#### Action item:
Each line from the beginning of the data below through the line containing "- Valence electrons: 76" should be repeated exactly, please.

START Stored data

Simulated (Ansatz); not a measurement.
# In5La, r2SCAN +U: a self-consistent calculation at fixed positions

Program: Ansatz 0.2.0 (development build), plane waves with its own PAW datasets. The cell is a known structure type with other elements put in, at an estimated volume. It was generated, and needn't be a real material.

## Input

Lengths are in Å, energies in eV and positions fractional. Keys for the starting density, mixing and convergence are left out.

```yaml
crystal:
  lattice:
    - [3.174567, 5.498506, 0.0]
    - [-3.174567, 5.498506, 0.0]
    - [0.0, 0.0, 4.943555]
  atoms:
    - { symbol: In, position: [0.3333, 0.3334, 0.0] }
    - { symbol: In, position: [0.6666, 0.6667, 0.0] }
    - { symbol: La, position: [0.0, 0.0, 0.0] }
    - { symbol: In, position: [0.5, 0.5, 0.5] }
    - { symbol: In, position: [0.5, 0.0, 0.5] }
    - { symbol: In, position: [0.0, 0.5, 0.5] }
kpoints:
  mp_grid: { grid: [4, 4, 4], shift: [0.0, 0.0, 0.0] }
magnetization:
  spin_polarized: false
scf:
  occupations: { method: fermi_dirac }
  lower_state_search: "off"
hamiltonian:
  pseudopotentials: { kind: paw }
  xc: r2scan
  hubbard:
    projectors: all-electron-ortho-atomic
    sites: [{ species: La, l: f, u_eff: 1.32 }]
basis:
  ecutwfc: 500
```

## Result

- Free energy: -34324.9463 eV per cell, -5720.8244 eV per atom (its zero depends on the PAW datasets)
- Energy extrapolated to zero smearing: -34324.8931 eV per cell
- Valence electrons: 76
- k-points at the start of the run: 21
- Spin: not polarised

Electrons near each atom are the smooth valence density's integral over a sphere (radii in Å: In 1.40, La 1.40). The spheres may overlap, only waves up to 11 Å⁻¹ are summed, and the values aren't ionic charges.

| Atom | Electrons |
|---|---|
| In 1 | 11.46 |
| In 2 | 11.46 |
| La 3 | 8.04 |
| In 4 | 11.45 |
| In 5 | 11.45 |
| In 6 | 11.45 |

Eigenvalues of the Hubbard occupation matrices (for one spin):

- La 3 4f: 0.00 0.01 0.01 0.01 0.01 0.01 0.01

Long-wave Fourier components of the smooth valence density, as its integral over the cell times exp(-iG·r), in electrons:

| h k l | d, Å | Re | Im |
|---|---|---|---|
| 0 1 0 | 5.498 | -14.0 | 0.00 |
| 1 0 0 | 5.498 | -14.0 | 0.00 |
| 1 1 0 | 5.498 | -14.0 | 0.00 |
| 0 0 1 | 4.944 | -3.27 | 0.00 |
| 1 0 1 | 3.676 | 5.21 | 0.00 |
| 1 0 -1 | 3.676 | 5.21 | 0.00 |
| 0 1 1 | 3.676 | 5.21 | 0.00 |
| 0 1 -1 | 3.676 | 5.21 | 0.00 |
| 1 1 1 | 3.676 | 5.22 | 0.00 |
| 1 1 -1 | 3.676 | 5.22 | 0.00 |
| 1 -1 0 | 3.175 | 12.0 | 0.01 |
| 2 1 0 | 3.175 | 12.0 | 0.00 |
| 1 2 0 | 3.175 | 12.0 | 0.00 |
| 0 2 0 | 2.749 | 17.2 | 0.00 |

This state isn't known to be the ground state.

END Stored data

#### Answer space:
Simulated (Ansatz); not a measurement.
# In5La, r2SCAN +U: a self-consistent calculation at fixed positions

Program: Ansatz 0.2.0 (development build), plane waves with its own PAW datasets. The cell is a known structure type with other elements put in, at an estimated volume. It was generated, and needn't be a real material.

## Input

Lengths are in Å, energies in eV and positions fractional. Keys for the starting density, mixing and convergence are left out.

```yaml
crystal:
  lattice:
    - [3.174567, 5.498506, 0.0]
    - [-3.174567, 5.498506, 0.0]
    - [0.0, 0.0, 4.943555]
  atoms:
    - { symbol: In, position: [0.3333, 0.3334, 0.0] }
    - { symbol: In, position: [0.6666, 0.6667, 0.0] }
    - { symbol: La, position: [0.0, 0.0, 0.0] }
    - { symbol: In, position: [0.5, 0.5, 0.5] }
    - { symbol: In, position: [0.5, 0.0, 0.5] }
    - { symbol: In, position: [0.0, 0.5, 0.5] }
kpoints:
  mp_grid: { grid: [4, 4, 4], shift: [0.0, 0.0, 0.0] }
magnetization:
  spin_polarized: false
scf:
  occupations: { method: fermi_dirac }
  lower_state_search: "off"
hamiltonian:
  pseudopotentials: { kind: paw }
  xc: r2scan
  hubbard:
    projectors: all-electron-ortho-atomic
    sites: [{ species: La, l: f, u_eff: 1.32 }]
basis:
  ecutwfc: 500
```

## Result

- Free energy: -34324.9463 eV per cell, -5720.8244 eV per atom (its zero depends on the PAW datasets)
- Energy extrapolated to zero smearing: -34324.8931 eV per cell
- Valence electrons: 76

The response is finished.